## Exercise
Return, exactly as written, every line from the first line of the data below through the line that contains "Structure B is".

## Data shown
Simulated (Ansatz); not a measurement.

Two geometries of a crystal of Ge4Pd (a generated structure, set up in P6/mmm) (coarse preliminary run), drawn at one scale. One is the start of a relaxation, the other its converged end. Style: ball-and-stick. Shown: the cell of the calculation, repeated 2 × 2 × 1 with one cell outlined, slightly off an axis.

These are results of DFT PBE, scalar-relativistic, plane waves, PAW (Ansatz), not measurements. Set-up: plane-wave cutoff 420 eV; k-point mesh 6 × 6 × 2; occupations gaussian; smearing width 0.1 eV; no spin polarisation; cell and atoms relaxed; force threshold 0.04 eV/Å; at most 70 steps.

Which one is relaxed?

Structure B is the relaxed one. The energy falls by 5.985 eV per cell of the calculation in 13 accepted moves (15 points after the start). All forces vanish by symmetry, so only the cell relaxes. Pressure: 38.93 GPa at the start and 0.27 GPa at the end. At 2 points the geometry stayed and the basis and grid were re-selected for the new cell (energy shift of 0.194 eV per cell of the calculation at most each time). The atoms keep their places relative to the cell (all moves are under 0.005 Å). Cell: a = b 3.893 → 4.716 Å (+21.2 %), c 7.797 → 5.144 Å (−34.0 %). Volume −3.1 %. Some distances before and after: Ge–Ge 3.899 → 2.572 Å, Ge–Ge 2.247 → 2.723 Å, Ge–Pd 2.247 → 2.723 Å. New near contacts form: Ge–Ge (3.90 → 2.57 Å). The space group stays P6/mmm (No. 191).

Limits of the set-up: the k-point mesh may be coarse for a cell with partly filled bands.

## Written answer
Simulated (Ansatz); not a measurement.

Two geometries of a crystal of Ge4Pd (a generated structure, set up in P6/mmm) (coarse preliminary run), drawn at one scale. One is the start of a relaxation, the other its converged end. Style: ball-and-stick. Shown: the cell of the calculation, repeated 2 × 2 × 1 with one cell outlined, slightly off an axis.

These are results of DFT PBE, scalar-relativistic, plane waves, PAW (Ansatz), not measurements. Set-up: plane-wave cutoff 420 eV; k-point mesh 6 × 6 × 2; occupations gaussian; smearing width 0.1 eV; no spin polarisation; cell and atoms relaxed; force threshold 0.04 eV/Å; at most 70 steps.

Which one is relaxed?

Structure B is the relaxed one. The energy falls by 5.985 eV per cell of the calculation in 13 accepted moves (15 points after the start). All forces vanish by symmetry, so only the cell relaxes. Pressure: 38.93 GPa at the start and 0.27 GPa at the end. At 2 points the geometry stayed and the basis and grid were re-selected for the new cell (energy shift of 0.194 eV per cell of the calculation at most each time). The atoms keep their places relative to the cell (all moves are under 0.005 Å). Cell: a = b 3.893 → 4.716 Å (+21.2 %), c 7.797 → 5.144 Å (−34.0 %). Volume −3.1 %. Some distances before and after: Ge–Ge 3.899 → 2.572 Å, Ge–Ge 2.247 → 2.723 Å, Ge–Pd 2.247 → 2.723 Å. New near contacts form: Ge–Ge (3.90 → 2.57 Å). The space group stays P6/mmm (No. 191).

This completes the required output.